# Dataset extract
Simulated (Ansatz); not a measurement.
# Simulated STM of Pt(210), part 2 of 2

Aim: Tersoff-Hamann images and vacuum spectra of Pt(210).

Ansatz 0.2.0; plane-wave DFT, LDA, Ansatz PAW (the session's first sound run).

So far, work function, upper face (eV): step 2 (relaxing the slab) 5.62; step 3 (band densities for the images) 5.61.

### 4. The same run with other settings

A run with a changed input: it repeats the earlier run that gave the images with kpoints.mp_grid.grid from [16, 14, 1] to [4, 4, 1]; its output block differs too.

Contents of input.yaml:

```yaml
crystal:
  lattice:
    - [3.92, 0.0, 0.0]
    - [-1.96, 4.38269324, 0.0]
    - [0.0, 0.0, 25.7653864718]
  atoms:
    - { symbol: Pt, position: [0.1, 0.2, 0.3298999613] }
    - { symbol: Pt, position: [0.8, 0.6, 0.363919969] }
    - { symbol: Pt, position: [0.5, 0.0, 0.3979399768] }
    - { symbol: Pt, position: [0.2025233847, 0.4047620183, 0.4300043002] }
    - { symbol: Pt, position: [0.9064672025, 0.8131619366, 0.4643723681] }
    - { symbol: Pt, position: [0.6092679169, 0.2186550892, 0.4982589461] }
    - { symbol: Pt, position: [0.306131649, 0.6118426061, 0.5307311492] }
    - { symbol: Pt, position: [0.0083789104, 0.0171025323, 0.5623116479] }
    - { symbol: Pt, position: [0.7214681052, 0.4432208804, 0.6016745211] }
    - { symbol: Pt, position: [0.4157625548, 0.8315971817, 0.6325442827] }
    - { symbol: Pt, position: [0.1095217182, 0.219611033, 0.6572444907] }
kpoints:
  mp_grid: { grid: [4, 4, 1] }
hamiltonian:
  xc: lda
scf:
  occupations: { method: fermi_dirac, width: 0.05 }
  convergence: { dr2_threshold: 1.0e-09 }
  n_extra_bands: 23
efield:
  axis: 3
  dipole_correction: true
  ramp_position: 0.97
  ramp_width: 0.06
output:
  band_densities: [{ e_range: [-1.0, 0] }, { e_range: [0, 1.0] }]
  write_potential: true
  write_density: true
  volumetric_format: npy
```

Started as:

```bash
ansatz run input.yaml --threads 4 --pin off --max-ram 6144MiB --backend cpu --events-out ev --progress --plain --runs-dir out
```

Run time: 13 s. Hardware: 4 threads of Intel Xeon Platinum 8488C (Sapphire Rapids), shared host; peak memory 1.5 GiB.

# Work request
Would you please transcribe the lines above exactly, starting with the first line of the material and ending with the line that has "Ansatz 0.2.0; plane-wave"?

# Result
Simulated (Ansatz); not a measurement.
# Simulated STM of Pt(210), part 2 of 2

Aim: Tersoff-Hamann images and vacuum spectra of Pt(210).

Ansatz 0.2.0; plane-wave DFT, LDA, Ansatz PAW (the session's first sound run).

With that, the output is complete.